▶ **Work instruction**
Please take the lines from the one holding "VASP | Ansatz |" through the one holding "550 | 500 |" in the data below and copy them exactly.

===
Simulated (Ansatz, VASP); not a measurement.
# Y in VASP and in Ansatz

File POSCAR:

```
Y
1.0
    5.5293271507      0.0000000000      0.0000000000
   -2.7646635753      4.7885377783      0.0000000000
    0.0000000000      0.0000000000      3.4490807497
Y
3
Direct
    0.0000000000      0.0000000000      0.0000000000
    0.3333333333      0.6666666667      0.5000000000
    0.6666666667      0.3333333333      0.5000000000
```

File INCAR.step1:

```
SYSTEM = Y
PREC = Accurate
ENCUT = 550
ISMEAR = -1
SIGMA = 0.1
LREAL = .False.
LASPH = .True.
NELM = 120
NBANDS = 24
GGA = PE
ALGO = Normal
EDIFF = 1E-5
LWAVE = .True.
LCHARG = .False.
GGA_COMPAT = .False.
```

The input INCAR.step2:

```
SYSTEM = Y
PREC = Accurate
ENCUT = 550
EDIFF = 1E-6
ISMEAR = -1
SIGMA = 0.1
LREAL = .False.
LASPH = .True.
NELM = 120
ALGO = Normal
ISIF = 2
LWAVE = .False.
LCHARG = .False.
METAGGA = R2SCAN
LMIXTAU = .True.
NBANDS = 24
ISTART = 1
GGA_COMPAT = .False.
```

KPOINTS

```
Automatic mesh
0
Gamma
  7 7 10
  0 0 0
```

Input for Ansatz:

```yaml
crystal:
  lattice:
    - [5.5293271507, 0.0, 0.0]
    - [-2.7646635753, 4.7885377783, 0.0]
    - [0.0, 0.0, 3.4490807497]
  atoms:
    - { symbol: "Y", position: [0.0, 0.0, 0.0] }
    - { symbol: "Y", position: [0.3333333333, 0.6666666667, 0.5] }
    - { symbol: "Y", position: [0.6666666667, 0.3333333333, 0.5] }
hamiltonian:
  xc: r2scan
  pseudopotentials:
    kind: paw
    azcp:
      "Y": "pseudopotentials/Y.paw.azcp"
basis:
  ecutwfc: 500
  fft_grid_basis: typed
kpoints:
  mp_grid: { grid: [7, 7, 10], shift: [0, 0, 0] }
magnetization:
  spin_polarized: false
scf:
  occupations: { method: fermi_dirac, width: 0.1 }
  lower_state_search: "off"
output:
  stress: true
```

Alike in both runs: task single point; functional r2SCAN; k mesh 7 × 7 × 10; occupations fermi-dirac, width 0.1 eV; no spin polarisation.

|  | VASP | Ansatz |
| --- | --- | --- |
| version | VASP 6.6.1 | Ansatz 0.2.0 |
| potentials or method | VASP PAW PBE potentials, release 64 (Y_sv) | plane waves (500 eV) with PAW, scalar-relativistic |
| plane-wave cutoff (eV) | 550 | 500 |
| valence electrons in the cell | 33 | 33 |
===

▶ **Exercise solution**
|  | VASP | Ansatz |
| --- | --- | --- |
| version | VASP 6.6.1 | Ansatz 0.2.0 |
| potentials or method | VASP PAW PBE potentials, release 64 (Y_sv) | plane waves (500 eV) with PAW, scalar-relativistic |
| plane-wave cutoff (eV) | 550 | 500 |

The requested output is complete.